### GIVEN INFORMATION
-- -- --

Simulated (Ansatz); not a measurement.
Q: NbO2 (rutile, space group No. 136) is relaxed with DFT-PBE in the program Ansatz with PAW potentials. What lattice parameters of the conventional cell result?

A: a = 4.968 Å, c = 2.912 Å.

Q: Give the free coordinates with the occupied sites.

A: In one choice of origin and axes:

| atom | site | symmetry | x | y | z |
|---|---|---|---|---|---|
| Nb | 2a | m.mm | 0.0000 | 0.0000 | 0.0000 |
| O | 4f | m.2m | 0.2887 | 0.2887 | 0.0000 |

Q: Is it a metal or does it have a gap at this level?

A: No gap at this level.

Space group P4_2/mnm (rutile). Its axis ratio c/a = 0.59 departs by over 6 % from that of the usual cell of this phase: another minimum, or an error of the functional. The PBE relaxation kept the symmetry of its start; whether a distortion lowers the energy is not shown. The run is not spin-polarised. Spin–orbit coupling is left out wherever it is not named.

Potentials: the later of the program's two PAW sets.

-- -- --

Taking the entries above, restate exactly those lines that fall between the line with "A: In one choice" and the line with "Space group P4_2/mnm", keeping both of those lines too.

A: In one choice of origin and axes:

| atom | site | symmetry | x | y | z |
|---|---|---|---|---|---|
| Nb | 2a | m.mm | 0.0000 | 0.0000 | 0.0000 |
| O | 4f | m.2m | 0.2887 | 0.2887 | 0.0000 |

Q: Is it a metal or does it have a gap at this level?

A: No gap at this level.

Space group P4_2/mnm (rutile). Its axis ratio c/a = 0.59 departs by over 6 % from that of the usual cell of this phase: another minimum, or an error of the functional. The PBE relaxation kept the symmetry of its start; whether a distortion lowers the energy is not shown. The run is not spin-polarised. Spin–orbit coupling is left out wherever it is not named.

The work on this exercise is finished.